Information given
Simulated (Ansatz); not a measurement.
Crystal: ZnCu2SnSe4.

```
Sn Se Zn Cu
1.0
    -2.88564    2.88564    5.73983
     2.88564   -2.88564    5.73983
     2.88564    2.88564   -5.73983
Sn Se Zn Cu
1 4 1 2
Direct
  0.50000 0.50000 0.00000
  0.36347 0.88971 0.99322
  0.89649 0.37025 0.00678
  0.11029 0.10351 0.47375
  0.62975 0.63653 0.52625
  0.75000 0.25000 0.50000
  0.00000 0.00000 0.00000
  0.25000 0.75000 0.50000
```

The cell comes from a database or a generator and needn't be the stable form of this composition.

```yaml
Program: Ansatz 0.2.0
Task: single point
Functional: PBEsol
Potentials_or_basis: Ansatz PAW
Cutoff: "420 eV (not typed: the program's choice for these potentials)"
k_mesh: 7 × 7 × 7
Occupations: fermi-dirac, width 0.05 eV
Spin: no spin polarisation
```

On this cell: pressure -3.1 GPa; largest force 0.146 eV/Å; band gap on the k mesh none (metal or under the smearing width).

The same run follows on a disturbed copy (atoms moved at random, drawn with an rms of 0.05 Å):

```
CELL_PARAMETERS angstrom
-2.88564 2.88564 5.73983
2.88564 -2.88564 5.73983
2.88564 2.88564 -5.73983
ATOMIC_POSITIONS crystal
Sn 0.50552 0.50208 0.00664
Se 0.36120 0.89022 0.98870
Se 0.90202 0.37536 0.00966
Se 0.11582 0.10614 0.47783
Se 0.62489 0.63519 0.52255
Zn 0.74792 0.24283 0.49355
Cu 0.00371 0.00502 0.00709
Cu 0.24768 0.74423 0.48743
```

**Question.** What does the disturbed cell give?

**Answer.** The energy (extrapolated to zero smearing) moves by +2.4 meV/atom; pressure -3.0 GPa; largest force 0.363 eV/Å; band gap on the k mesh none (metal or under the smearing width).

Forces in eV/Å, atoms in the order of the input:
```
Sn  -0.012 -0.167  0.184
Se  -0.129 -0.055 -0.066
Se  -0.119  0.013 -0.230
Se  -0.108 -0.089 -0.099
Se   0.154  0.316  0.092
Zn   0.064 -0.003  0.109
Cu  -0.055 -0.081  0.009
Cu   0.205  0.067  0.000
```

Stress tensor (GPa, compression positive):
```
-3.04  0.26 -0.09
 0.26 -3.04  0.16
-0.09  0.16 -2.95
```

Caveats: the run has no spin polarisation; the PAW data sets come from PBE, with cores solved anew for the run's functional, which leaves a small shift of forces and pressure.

Exercise
Reproduce word for word the lines of the records above, beginning at the first and ending with the line where "disturbed cell give?" appears, and nothing past it.

Expected answer
Simulated (Ansatz); not a measurement.
Crystal: ZnCu2SnSe4.

```
Sn Se Zn Cu
1.0
    -2.88564    2.88564    5.73983
     2.88564   -2.88564    5.73983
     2.88564    2.88564   -5.73983
Sn Se Zn Cu
1 4 1 2
Direct
  0.50000 0.50000 0.00000
  0.36347 0.88971 0.99322
  0.89649 0.37025 0.00678
  0.11029 0.10351 0.47375
  0.62975 0.63653 0.52625
  0.75000 0.25000 0.50000
  0.00000 0.00000 0.00000
  0.25000 0.75000 0.50000
```

The cell comes from a database or a generator and needn't be the stable form of this composition.

```yaml
Program: Ansatz 0.2.0
Task: single point
Functional: PBEsol
Potentials_or_basis: Ansatz PAW
Cutoff: "420 eV (not typed: the program's choice for these potentials)"
k_mesh: 7 × 7 × 7
Occupations: fermi-dirac, width 0.05 eV
Spin: no spin polarisation
```

On this cell: pressure -3.1 GPa; largest force 0.146 eV/Å; band gap on the k mesh none (metal or under the smearing width).

The same run follows on a disturbed copy (atoms moved at random, drawn with an rms of 0.05 Å):

```
CELL_PARAMETERS angstrom
-2.88564 2.88564 5.73983
2.88564 -2.88564 5.73983
2.88564 2.88564 -5.73983
ATOMIC_POSITIONS crystal
Sn 0.50552 0.50208 0.00664
Se 0.36120 0.89022 0.98870
Se 0.90202 0.37536 0.00966
Se 0.11582 0.10614 0.47783
Se 0.62489 0.63519 0.52255
Zn 0.74792 0.24283 0.49355
Cu 0.00371 0.00502 0.00709
Cu 0.24768 0.74423 0.48743
```

**Question.** What does the disturbed cell give?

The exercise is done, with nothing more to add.